Required action: Would you reproduce, without any alteration, the lines from the opening line of the entries through the line that has "This step: plane-wave" in it?

Exercise data:
BEGIN
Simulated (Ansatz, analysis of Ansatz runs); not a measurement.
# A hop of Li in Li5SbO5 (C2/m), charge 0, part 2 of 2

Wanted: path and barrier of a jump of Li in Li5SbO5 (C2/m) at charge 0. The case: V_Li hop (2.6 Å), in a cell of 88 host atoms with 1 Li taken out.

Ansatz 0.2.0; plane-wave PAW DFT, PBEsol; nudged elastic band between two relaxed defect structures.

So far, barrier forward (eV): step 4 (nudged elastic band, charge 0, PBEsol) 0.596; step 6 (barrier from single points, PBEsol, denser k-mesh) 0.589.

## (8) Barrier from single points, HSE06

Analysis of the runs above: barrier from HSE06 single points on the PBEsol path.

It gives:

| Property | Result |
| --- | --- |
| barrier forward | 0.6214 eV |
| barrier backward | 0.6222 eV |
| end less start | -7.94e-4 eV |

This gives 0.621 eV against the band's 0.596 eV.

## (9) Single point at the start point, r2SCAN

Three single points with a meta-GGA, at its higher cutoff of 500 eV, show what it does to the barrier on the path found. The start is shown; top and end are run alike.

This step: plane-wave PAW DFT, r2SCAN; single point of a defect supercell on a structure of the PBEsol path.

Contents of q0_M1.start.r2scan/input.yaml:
END

Answer box:
Simulated (Ansatz, analysis of Ansatz runs); not a measurement.
# A hop of Li in Li5SbO5 (C2/m), charge 0, part 2 of 2

Wanted: path and barrier of a jump of Li in Li5SbO5 (C2/m) at charge 0. The case: V_Li hop (2.6 Å), in a cell of 88 host atoms with 1 Li taken out.

Ansatz 0.2.0; plane-wave PAW DFT, PBEsol; nudged elastic band between two relaxed defect structures.

So far, barrier forward (eV): step 4 (nudged elastic band, charge 0, PBEsol) 0.596; step 6 (barrier from single points, PBEsol, denser k-mesh) 0.589.

## (8) Barrier from single points, HSE06

Analysis of the runs above: barrier from HSE06 single points on the PBEsol path.

It gives:

| Property | Result |
| --- | --- |
| barrier forward | 0.6214 eV |
| barrier backward | 0.6222 eV |
| end less start | -7.94e-4 eV |

This gives 0.621 eV against the band's 0.596 eV.

## (9) Single point at the start point, r2SCAN

Three single points with a meta-GGA, at its higher cutoff of 500 eV, show what it does to the barrier on the path found. The start is shown; top and end are run alike.

This step: plane-wave PAW DFT, r2SCAN; single point of a defect supercell on a structure of the PBEsol path.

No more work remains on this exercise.